▸ WORK INSTRUCTION
Return exactly the lines of the records below, starting at the line that contains "CH2FN: 5 atoms, total" and ending at the line that contains "## Step 2: A", with both of those lines kept.

*** Opening of ENTRIES PROVIDED ***

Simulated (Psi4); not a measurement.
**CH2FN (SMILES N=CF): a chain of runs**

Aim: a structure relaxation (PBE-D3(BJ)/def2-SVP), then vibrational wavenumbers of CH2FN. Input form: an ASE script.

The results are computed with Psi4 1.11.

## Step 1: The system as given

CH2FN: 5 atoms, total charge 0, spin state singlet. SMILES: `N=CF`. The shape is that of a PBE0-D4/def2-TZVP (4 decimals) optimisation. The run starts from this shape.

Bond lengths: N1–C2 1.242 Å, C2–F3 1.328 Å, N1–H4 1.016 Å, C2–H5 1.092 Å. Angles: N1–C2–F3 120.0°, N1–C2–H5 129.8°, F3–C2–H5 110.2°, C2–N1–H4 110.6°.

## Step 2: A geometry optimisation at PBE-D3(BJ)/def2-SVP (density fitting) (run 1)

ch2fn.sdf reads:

*** Close of ENTRIES PROVIDED ***

▸ EXERCISE RESPONSE
CH2FN: 5 atoms, total charge 0, spin state singlet. SMILES: `N=CF`. The shape is that of a PBE0-D4/def2-TZVP (4 decimals) optimisation. The run starts from this shape.

Bond lengths: N1–C2 1.242 Å, C2–F3 1.328 Å, N1–H4 1.016 Å, C2–H5 1.092 Å. Angles: N1–C2–F3 120.0°, N1–C2–H5 129.8°, F3–C2–H5 110.2°, C2–N1–H4 110.6°.

## Step 2: A geometry optimisation at PBE-D3(BJ)/def2-SVP (density fitting) (run 1)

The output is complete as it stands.